→ BRIEF
Below are some records; quote exactly the lines from the one that contains "An SCF can end" through the one that contains "## 1. Geometry", inclusive, and no others.

→ GIVEN RECORDS
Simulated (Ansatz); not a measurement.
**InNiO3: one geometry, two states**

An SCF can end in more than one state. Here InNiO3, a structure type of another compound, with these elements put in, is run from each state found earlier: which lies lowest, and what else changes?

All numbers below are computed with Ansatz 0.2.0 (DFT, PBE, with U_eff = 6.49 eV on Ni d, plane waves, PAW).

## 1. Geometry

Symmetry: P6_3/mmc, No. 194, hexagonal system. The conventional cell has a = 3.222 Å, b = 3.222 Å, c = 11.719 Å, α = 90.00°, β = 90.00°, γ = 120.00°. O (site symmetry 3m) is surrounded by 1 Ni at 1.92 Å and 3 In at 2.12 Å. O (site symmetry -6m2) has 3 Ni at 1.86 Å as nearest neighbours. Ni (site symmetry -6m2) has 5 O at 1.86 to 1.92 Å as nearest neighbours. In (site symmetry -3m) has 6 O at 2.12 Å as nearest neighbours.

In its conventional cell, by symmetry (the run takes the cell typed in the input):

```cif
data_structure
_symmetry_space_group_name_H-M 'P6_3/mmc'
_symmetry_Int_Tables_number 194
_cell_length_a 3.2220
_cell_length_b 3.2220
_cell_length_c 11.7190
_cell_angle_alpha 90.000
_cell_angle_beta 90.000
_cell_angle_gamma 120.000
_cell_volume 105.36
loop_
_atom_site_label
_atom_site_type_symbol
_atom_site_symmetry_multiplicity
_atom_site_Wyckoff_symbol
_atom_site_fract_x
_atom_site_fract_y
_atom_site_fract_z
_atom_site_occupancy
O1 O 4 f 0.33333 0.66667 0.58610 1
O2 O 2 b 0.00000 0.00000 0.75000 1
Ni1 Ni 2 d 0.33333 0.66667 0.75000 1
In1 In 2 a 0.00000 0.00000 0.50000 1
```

→ RESULT
An SCF can end in more than one state. Here InNiO3, a structure type of another compound, with these elements put in, is run from each state found earlier: which lies lowest, and what else changes?

All numbers below are computed with Ansatz 0.2.0 (DFT, PBE, with U_eff = 6.49 eV on Ni d, plane waves, PAW).

## 1. Geometry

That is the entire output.